The answer must be an exact reproduction of the lines from the start of the records below through the line containing "Input: 1 mol", and nothing more.

(Beginning of Recorded information)
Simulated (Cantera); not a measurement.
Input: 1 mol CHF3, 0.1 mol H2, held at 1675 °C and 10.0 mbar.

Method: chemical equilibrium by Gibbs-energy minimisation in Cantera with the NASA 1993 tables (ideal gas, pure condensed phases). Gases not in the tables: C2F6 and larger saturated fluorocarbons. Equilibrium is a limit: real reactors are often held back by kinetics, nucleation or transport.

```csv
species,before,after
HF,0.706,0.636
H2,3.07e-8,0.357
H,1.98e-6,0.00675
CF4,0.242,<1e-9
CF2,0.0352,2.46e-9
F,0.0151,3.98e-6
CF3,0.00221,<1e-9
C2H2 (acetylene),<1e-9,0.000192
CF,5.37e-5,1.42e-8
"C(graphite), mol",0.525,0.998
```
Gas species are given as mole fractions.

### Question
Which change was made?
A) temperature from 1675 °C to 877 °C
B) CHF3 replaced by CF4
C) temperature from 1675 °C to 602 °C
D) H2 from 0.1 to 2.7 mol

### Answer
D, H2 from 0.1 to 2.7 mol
(End of Recorded information)

Task output:
Simulated (Cantera); not a measurement.
Input: 1 mol CHF3, 0.1 mol H2, held at 1675 °C and 10.0 mbar.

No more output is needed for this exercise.